Top of AVAILABLE DATA

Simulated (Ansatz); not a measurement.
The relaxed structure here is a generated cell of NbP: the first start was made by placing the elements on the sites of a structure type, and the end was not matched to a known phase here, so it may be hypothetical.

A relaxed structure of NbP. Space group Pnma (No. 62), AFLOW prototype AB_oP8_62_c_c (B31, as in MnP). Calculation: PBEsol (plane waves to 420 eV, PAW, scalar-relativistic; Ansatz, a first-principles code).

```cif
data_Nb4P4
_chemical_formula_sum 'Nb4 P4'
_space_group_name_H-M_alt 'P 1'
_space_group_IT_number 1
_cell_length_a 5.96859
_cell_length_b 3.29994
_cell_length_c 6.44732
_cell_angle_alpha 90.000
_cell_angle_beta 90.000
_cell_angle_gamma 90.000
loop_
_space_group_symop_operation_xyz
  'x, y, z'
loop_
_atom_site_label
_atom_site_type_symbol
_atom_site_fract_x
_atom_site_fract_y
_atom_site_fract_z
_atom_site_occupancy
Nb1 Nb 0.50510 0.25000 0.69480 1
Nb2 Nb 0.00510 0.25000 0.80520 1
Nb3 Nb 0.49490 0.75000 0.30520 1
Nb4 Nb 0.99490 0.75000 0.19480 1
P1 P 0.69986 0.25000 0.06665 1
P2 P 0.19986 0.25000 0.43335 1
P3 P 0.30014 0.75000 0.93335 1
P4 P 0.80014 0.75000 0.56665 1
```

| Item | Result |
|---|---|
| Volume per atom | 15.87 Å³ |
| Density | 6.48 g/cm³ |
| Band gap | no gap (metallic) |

Bottom of AVAILABLE DATA

Every entry should be output exactly as written, please.

§ ANSWER SPACE
Simulated (Ansatz); not a measurement.
The relaxed structure here is a generated cell of NbP: the first start was made by placing the elements on the sites of a structure type, and the end was not matched to a known phase here, so it may be hypothetical.

A relaxed structure of NbP. Space group Pnma (No. 62), AFLOW prototype AB_oP8_62_c_c (B31, as in MnP). Calculation: PBEsol (plane waves to 420 eV, PAW, scalar-relativistic; Ansatz, a first-principles code).

```cif
data_Nb4P4
_chemical_formula_sum 'Nb4 P4'
_space_group_name_H-M_alt 'P 1'
_space_group_IT_number 1
_cell_length_a 5.96859
_cell_length_b 3.29994
_cell_length_c 6.44732
_cell_angle_alpha 90.000
_cell_angle_beta 90.000
_cell_angle_gamma 90.000
loop_
_space_group_symop_operation_xyz
  'x, y, z'
loop_
_atom_site_label
_atom_site_type_symbol
_atom_site_fract_x
_atom_site_fract_y
_atom_site_fract_z
_atom_site_occupancy
Nb1 Nb 0.50510 0.25000 0.69480 1
Nb2 Nb 0.00510 0.25000 0.80520 1
Nb3 Nb 0.49490 0.75000 0.30520 1
Nb4 Nb 0.99490 0.75000 0.19480 1
P1 P 0.69986 0.25000 0.06665 1
P2 P 0.19986 0.25000 0.43335 1
P3 P 0.30014 0.75000 0.93335 1
P4 P 0.80014 0.75000 0.56665 1
```

| Item | Result |
|---|---|
| Volume per atom | 15.87 Å³ |
| Density | 6.48 g/cm³ |
| Band gap | no gap (metallic) |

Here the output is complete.